## DATA SECTION
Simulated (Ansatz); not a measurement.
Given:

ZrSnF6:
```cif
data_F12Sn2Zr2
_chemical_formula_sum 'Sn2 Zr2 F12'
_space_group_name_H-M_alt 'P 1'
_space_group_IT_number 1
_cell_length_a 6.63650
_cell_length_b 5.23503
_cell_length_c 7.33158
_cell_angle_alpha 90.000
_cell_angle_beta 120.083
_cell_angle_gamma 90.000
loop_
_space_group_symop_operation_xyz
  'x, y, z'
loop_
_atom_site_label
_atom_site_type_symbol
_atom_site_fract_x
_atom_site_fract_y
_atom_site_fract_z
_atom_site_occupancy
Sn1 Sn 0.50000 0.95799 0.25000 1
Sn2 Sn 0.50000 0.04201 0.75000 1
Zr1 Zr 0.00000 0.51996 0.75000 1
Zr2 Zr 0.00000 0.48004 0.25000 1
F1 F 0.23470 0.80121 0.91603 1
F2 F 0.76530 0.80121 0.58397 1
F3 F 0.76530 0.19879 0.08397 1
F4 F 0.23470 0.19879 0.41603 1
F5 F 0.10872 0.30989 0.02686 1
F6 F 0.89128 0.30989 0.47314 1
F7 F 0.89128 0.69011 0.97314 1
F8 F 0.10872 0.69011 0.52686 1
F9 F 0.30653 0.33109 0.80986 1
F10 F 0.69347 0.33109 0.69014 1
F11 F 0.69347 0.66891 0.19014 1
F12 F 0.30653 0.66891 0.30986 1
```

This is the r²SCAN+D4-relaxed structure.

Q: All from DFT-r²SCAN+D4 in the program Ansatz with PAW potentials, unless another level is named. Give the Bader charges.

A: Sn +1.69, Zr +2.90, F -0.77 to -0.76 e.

## REQUIREMENT
Please copy the data above in its entirety, exactly as written.

## RESULT
Simulated (Ansatz); not a measurement.
Given:

ZrSnF6:
```cif
data_F12Sn2Zr2
_chemical_formula_sum 'Sn2 Zr2 F12'
_space_group_name_H-M_alt 'P 1'
_space_group_IT_number 1
_cell_length_a 6.63650
_cell_length_b 5.23503
_cell_length_c 7.33158
_cell_angle_alpha 90.000
_cell_angle_beta 120.083
_cell_angle_gamma 90.000
loop_
_space_group_symop_operation_xyz
  'x, y, z'
loop_
_atom_site_label
_atom_site_type_symbol
_atom_site_fract_x
_atom_site_fract_y
_atom_site_fract_z
_atom_site_occupancy
Sn1 Sn 0.50000 0.95799 0.25000 1
Sn2 Sn 0.50000 0.04201 0.75000 1
Zr1 Zr 0.00000 0.51996 0.75000 1
Zr2 Zr 0.00000 0.48004 0.25000 1
F1 F 0.23470 0.80121 0.91603 1
F2 F 0.76530 0.80121 0.58397 1
F3 F 0.76530 0.19879 0.08397 1
F4 F 0.23470 0.19879 0.41603 1
F5 F 0.10872 0.30989 0.02686 1
F6 F 0.89128 0.30989 0.47314 1
F7 F 0.89128 0.69011 0.97314 1
F8 F 0.10872 0.69011 0.52686 1
F9 F 0.30653 0.33109 0.80986 1
F10 F 0.69347 0.33109 0.69014 1
F11 F 0.69347 0.66891 0.19014 1
F12 F 0.30653 0.66891 0.30986 1
```

This is the r²SCAN+D4-relaxed structure.

Q: All from DFT-r²SCAN+D4 in the program Ansatz with PAW potentials, unless another level is named. Give the Bader charges.

A: Sn +1.69, Zr +2.90, F -0.77 to -0.76 e.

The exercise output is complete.